(DATASET)
===
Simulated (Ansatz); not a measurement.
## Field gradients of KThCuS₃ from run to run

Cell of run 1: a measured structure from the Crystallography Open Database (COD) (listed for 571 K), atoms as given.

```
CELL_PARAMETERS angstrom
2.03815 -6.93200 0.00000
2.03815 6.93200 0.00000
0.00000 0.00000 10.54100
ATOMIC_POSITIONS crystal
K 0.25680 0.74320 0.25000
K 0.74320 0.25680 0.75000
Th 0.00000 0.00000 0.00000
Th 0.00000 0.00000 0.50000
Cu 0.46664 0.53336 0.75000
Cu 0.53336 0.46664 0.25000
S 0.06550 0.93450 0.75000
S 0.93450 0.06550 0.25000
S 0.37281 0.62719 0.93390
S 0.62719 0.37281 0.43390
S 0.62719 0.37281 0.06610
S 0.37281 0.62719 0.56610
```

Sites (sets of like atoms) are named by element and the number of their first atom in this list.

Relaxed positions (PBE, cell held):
===

(TASK ITEM) Only certain lines are wanted. Please return exactly those from the top of the data through the line with "Sites (sets of".

(RESULT)
Simulated (Ansatz); not a measurement.
## Field gradients of KThCuS₃ from run to run

Cell of run 1: a measured structure from the Crystallography Open Database (COD) (listed for 571 K), atoms as given.

```
CELL_PARAMETERS angstrom
2.03815 -6.93200 0.00000
2.03815 6.93200 0.00000
0.00000 0.00000 10.54100
ATOMIC_POSITIONS crystal
K 0.25680 0.74320 0.25000
K 0.74320 0.25680 0.75000
Th 0.00000 0.00000 0.00000
Th 0.00000 0.00000 0.50000
Cu 0.46664 0.53336 0.75000
Cu 0.53336 0.46664 0.25000
S 0.06550 0.93450 0.75000
S 0.93450 0.06550 0.25000
S 0.37281 0.62719 0.93390
S 0.62719 0.37281 0.43390
S 0.62719 0.37281 0.06610
S 0.37281 0.62719 0.56610
```

Sites (sets of like atoms) are named by element and the number of their first atom in this list.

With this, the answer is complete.